- Work instruction: In the entries that follow, copy exactly each line from the first through the line with "What is the".

- Supplied records:
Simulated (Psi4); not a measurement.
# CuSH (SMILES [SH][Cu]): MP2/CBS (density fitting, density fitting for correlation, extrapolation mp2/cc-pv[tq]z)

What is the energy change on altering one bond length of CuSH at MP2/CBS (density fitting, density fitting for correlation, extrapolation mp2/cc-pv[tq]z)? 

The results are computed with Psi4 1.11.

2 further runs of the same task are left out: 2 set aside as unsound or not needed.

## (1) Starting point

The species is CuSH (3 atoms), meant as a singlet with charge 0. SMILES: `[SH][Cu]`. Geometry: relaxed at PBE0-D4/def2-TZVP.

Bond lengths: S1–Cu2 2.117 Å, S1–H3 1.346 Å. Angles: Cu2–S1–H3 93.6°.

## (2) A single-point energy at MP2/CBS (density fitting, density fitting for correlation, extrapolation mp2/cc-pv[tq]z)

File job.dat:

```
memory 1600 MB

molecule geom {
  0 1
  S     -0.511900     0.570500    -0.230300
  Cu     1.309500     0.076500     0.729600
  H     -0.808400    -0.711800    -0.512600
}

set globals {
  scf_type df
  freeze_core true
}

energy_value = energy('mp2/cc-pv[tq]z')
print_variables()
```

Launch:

- Exercise answer:
Simulated (Psi4); not a measurement.
# CuSH (SMILES [SH][Cu]): MP2/CBS (density fitting, density fitting for correlation, extrapolation mp2/cc-pv[tq]z)

What is the energy change on altering one bond length of CuSH at MP2/CBS (density fitting, density fitting for correlation, extrapolation mp2/cc-pv[tq]z)? 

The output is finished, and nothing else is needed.